Assignment — Look below for the line containing "Which structure is the most stable?"; from there, print each line exactly up to and including the line containing "Answer. A is", and stop.

- Opening Delimiter -

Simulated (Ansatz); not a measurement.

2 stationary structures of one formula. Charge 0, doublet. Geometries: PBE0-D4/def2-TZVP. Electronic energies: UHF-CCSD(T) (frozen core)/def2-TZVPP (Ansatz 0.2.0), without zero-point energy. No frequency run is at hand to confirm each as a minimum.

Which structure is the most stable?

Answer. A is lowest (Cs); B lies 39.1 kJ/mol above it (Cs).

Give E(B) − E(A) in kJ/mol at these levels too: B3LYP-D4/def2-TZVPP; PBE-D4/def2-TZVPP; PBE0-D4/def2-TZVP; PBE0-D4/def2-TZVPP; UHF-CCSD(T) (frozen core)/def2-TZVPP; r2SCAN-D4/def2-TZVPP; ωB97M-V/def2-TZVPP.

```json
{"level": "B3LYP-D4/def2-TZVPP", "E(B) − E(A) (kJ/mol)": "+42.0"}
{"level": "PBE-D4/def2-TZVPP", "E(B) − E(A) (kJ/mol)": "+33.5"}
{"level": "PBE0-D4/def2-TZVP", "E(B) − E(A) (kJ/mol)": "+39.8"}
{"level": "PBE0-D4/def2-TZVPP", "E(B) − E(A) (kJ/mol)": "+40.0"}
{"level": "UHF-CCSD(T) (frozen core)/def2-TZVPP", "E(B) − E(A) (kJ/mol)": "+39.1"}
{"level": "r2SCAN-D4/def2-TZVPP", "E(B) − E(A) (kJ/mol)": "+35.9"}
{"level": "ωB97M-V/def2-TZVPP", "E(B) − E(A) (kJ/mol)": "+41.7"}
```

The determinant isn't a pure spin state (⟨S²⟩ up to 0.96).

- Closing Delimiter -

Exercise answer —
Which structure is the most stable?

Answer. A is lowest (Cs); B lies 39.1 kJ/mol above it (Cs).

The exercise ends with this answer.